◆ EXTRACTED ENTRIES ◆
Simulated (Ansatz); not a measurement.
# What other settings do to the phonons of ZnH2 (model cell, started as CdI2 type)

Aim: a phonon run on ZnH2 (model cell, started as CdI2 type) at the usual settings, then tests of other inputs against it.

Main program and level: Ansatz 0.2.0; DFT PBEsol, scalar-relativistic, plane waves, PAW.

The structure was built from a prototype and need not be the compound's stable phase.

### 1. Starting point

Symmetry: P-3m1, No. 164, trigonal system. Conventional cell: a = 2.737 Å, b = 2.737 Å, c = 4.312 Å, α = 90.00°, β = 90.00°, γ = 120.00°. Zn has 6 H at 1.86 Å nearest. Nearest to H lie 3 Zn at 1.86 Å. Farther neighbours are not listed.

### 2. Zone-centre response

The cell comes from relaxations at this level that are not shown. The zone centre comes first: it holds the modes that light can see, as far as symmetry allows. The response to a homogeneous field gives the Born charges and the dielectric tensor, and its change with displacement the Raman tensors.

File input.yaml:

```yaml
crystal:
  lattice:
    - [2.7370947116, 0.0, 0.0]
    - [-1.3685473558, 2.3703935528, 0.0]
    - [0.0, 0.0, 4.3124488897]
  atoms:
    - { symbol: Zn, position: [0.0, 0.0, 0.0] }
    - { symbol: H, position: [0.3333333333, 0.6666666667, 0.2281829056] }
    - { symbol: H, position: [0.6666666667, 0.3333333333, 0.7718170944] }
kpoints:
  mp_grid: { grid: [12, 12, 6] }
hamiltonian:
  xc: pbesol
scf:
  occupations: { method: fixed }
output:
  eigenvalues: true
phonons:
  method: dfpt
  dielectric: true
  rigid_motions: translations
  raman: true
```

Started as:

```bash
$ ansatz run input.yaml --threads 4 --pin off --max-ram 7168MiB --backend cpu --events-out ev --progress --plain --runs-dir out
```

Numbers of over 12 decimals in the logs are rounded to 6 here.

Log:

◆ WORK INSTRUCTION ◆
Begin with the first line of the listing and copy exactly through the line that contains "### 2. Zone-centre response", please, keeping both ends and leaving out everything after.

◆ WRITTEN ANSWER ◆
Simulated (Ansatz); not a measurement.
# What other settings do to the phonons of ZnH2 (model cell, started as CdI2 type)

Aim: a phonon run on ZnH2 (model cell, started as CdI2 type) at the usual settings, then tests of other inputs against it.

Main program and level: Ansatz 0.2.0; DFT PBEsol, scalar-relativistic, plane waves, PAW.

The structure was built from a prototype and need not be the compound's stable phase.

### 1. Starting point

Symmetry: P-3m1, No. 164, trigonal system. Conventional cell: a = 2.737 Å, b = 2.737 Å, c = 4.312 Å, α = 90.00°, β = 90.00°, γ = 120.00°. Zn has 6 H at 1.86 Å nearest. Nearest to H lie 3 Zn at 1.86 Å. Farther neighbours are not listed.

### 2. Zone-centre response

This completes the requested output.